=== Begin Enclosure ===
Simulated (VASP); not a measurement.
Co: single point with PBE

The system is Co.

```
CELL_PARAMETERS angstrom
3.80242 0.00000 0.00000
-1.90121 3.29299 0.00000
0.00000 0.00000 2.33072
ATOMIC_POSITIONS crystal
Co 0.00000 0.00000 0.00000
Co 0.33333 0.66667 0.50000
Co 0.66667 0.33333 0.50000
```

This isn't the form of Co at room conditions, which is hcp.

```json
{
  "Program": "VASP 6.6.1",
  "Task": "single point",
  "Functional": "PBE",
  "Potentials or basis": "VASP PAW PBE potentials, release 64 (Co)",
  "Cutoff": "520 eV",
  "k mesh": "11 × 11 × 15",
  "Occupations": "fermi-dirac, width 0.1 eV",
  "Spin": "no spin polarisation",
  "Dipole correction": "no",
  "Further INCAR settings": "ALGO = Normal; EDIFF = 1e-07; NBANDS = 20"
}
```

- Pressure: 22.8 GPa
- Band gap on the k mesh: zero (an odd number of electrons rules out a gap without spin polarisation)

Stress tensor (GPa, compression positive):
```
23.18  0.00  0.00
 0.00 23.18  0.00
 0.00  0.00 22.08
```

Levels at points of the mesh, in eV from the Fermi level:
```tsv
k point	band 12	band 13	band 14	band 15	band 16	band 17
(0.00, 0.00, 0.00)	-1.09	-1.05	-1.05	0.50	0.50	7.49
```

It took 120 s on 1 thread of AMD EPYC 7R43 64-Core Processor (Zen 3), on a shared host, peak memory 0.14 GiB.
=== End Enclosure ===

Only an exact copy of the entries above will do.

WRITTEN SOLUTION:
Simulated (VASP); not a measurement.
Co: single point with PBE

The system is Co.

```
CELL_PARAMETERS angstrom
3.80242 0.00000 0.00000
-1.90121 3.29299 0.00000
0.00000 0.00000 2.33072
ATOMIC_POSITIONS crystal
Co 0.00000 0.00000 0.00000
Co 0.33333 0.66667 0.50000
Co 0.66667 0.33333 0.50000
```

This isn't the form of Co at room conditions, which is hcp.

```json
{
  "Program": "VASP 6.6.1",
  "Task": "single point",
  "Functional": "PBE",
  "Potentials or basis": "VASP PAW PBE potentials, release 64 (Co)",
  "Cutoff": "520 eV",
  "k mesh": "11 × 11 × 15",
  "Occupations": "fermi-dirac, width 0.1 eV",
  "Spin": "no spin polarisation",
  "Dipole correction": "no",
  "Further INCAR settings": "ALGO = Normal; EDIFF = 1e-07; NBANDS = 20"
}
```

- Pressure: 22.8 GPa
- Band gap on the k mesh: zero (an odd number of electrons rules out a gap without spin polarisation)

Stress tensor (GPa, compression positive):
```
23.18  0.00  0.00
 0.00 23.18  0.00
 0.00  0.00 22.08
```

Levels at points of the mesh, in eV from the Fermi level:
```tsv
k point	band 12	band 13	band 14	band 15	band 16	band 17
(0.00, 0.00, 0.00)	-1.09	-1.05	-1.05	0.50	0.50	7.49
```

It took 120 s on 1 thread of AMD EPYC 7R43 64-Core Processor (Zen 3), on a shared host, peak memory 0.14 GiB.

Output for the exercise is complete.